▶ **WORK ITEM**:
All of the entries below are to be repeated word for word.

──────────────────────────────

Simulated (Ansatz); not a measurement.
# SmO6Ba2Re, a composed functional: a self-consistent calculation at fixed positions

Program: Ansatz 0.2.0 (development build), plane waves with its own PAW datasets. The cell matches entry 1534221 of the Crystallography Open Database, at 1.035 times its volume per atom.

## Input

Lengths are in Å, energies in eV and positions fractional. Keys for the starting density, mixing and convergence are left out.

──────────────────────────────

▶ **EXERCISE SOLUTION**:
Simulated (Ansatz); not a measurement.
# SmO6Ba2Re, a composed functional: a self-consistent calculation at fixed positions

Program: Ansatz 0.2.0 (development build), plane waves with its own PAW datasets. The cell matches entry 1534221 of the Crystallography Open Database, at 1.035 times its volume per atom.

## Input

Lengths are in Å, energies in eV and positions fractional. Keys for the starting density, mixing and convergence are left out.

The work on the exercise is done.